▶ **Stored data**
◇ ◇ ◇ ◇

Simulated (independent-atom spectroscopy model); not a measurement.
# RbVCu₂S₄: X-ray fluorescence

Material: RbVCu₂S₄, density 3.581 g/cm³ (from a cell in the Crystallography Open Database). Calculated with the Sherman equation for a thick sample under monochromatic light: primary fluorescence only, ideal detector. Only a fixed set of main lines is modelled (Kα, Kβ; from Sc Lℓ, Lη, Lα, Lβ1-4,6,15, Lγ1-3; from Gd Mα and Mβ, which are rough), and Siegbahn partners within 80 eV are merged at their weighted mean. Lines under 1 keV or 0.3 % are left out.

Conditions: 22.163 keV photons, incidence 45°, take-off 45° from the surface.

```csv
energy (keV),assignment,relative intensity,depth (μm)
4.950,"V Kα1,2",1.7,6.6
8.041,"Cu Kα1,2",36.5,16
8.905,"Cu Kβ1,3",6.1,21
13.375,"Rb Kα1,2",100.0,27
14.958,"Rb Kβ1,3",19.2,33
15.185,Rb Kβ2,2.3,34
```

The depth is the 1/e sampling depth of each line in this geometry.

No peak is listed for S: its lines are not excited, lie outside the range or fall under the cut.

◇ ◇ ◇ ◇

▶ **Required action**
Transcribe, exactly and completely, all of the entries.

▶ **Solution**
Simulated (independent-atom spectroscopy model); not a measurement.
# RbVCu₂S₄: X-ray fluorescence

Material: RbVCu₂S₄, density 3.581 g/cm³ (from a cell in the Crystallography Open Database). Calculated with the Sherman equation for a thick sample under monochromatic light: primary fluorescence only, ideal detector. Only a fixed set of main lines is modelled (Kα, Kβ; from Sc Lℓ, Lη, Lα, Lβ1-4,6,15, Lγ1-3; from Gd Mα and Mβ, which are rough), and Siegbahn partners within 80 eV are merged at their weighted mean. Lines under 1 keV or 0.3 % are left out.

Conditions: 22.163 keV photons, incidence 45°, take-off 45° from the surface.

```csv
energy (keV),assignment,relative intensity,depth (μm)
4.950,"V Kα1,2",1.7,6.6
8.041,"Cu Kα1,2",36.5,16
8.905,"Cu Kβ1,3",6.1,21
13.375,"Rb Kα1,2",100.0,27
14.958,"Rb Kβ1,3",19.2,33
15.185,Rb Kβ2,2.3,34
```

The depth is the 1/e sampling depth of each line in this geometry.

No peak is listed for S: its lines are not excited, lie outside the range or fall under the cut.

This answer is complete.